###
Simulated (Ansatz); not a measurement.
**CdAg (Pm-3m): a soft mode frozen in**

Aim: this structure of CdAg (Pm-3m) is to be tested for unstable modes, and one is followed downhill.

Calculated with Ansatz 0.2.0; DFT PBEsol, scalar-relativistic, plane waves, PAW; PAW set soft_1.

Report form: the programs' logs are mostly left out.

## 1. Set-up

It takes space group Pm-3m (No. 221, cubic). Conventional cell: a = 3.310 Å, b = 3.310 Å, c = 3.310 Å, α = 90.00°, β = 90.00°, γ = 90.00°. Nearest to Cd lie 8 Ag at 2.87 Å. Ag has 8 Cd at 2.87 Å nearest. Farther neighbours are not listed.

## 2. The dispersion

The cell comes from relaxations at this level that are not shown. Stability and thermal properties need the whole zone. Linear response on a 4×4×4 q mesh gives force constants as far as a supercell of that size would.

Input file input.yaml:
###

* **REQUIREMENT**: What is needed is an exact copy of the entries from their first line down to the line with "## 1. Set-up", that line included, and nothing beyond it.

* **TASK RESPONSE**:
Simulated (Ansatz); not a measurement.
**CdAg (Pm-3m): a soft mode frozen in**

Aim: this structure of CdAg (Pm-3m) is to be tested for unstable modes, and one is followed downhill.

Calculated with Ansatz 0.2.0; DFT PBEsol, scalar-relativistic, plane waves, PAW; PAW set soft_1.

Report form: the programs' logs are mostly left out.

## 1. Set-up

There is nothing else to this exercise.